## SUPPLIED RECORDS
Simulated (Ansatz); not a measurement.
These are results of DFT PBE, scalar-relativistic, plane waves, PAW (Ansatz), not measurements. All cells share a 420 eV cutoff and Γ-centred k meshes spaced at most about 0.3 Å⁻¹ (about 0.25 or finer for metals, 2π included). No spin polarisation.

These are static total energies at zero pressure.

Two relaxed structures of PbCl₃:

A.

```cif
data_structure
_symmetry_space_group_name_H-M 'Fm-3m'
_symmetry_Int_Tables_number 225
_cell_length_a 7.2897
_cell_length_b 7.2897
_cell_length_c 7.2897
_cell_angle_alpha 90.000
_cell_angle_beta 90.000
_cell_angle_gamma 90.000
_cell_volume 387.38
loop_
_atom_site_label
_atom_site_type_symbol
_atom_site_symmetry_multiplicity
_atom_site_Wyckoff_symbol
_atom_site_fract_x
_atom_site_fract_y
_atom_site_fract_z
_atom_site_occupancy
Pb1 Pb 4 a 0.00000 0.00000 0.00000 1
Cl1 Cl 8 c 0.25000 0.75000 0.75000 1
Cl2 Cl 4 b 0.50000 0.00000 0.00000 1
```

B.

## WORK INSTRUCTION
The records above need copying again. Keep each word as it is.

## ANSWER SPACE
Simulated (Ansatz); not a measurement.
These are results of DFT PBE, scalar-relativistic, plane waves, PAW (Ansatz), not measurements. All cells share a 420 eV cutoff and Γ-centred k meshes spaced at most about 0.3 Å⁻¹ (about 0.25 or finer for metals, 2π included). No spin polarisation.

These are static total energies at zero pressure.

Two relaxed structures of PbCl₃:

A.

```cif
data_structure
_symmetry_space_group_name_H-M 'Fm-3m'
_symmetry_Int_Tables_number 225
_cell_length_a 7.2897
_cell_length_b 7.2897
_cell_length_c 7.2897
_cell_angle_alpha 90.000
_cell_angle_beta 90.000
_cell_angle_gamma 90.000
_cell_volume 387.38
loop_
_atom_site_label
_atom_site_type_symbol
_atom_site_symmetry_multiplicity
_atom_site_Wyckoff_symbol
_atom_site_fract_x
_atom_site_fract_y
_atom_site_fract_z
_atom_site_occupancy
Pb1 Pb 4 a 0.00000 0.00000 0.00000 1
Cl1 Cl 8 c 0.25000 0.75000 0.75000 1
Cl2 Cl 4 b 0.50000 0.00000 0.00000 1
```

B.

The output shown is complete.